#### [Work item]
Here are some records. Copy each one exactly.

□ □ □

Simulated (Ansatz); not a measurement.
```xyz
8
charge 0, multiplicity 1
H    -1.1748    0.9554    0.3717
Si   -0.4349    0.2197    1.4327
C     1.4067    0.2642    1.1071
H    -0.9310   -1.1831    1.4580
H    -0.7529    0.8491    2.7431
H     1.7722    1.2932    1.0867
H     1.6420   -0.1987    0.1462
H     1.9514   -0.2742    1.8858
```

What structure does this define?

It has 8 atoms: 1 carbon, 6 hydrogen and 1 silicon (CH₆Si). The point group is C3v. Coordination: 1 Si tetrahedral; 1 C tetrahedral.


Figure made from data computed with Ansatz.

□ □ □

#### [Response]
Simulated (Ansatz); not a measurement.
```xyz
8
charge 0, multiplicity 1
H    -1.1748    0.9554    0.3717
Si   -0.4349    0.2197    1.4327
C     1.4067    0.2642    1.1071
H    -0.9310   -1.1831    1.4580
H    -0.7529    0.8491    2.7431
H     1.7722    1.2932    1.0867
H     1.6420   -0.1987    0.1462
H     1.9514   -0.2742    1.8858
```

What structure does this define?

It has 8 atoms: 1 carbon, 6 hydrogen and 1 silicon (CH₆Si). The point group is C3v. Coordination: 1 Si tetrahedral; 1 C tetrahedral.


Figure made from data computed with Ansatz.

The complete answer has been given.